All records should be written out again exactly.

** Opening Entries shown block **

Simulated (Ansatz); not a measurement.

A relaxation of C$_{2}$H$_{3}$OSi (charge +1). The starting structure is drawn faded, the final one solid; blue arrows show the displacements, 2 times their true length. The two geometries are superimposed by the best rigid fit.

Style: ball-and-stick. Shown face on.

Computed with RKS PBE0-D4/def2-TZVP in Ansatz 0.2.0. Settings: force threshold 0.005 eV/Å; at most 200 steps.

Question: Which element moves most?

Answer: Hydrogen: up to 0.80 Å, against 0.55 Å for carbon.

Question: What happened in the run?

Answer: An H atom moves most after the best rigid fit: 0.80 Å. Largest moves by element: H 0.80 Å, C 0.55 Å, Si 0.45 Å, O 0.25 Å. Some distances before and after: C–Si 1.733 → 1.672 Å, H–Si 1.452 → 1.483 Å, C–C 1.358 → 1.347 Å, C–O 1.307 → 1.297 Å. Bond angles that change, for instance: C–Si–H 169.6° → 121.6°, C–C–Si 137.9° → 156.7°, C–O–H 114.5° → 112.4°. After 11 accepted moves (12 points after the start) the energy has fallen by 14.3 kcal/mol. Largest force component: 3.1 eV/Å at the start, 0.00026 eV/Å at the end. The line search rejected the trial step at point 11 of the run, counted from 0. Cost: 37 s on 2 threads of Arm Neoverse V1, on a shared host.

** Closing Entries shown block **

▶ **Expected answer**:
Simulated (Ansatz); not a measurement.

A relaxation of C$_{2}$H$_{3}$OSi (charge +1). The starting structure is drawn faded, the final one solid; blue arrows show the displacements, 2 times their true length. The two geometries are superimposed by the best rigid fit.

Style: ball-and-stick. Shown face on.

Computed with RKS PBE0-D4/def2-TZVP in Ansatz 0.2.0. Settings: force threshold 0.005 eV/Å; at most 200 steps.

Question: Which element moves most?

Answer: Hydrogen: up to 0.80 Å, against 0.55 Å for carbon.

Question: What happened in the run?

Answer: An H atom moves most after the best rigid fit: 0.80 Å. Largest moves by element: H 0.80 Å, C 0.55 Å, Si 0.45 Å, O 0.25 Å. Some distances before and after: C–Si 1.733 → 1.672 Å, H–Si 1.452 → 1.483 Å, C–C 1.358 → 1.347 Å, C–O 1.307 → 1.297 Å. Bond angles that change, for instance: C–Si–H 169.6° → 121.6°, C–C–Si 137.9° → 156.7°, C–O–H 114.5° → 112.4°. After 11 accepted moves (12 points after the start) the energy has fallen by 14.3 kcal/mol. Largest force component: 3.1 eV/Å at the start, 0.00026 eV/Å at the end. The line search rejected the trial step at point 11 of the run, counted from 0. Cost: 37 s on 2 threads of Arm Neoverse V1, on a shared host.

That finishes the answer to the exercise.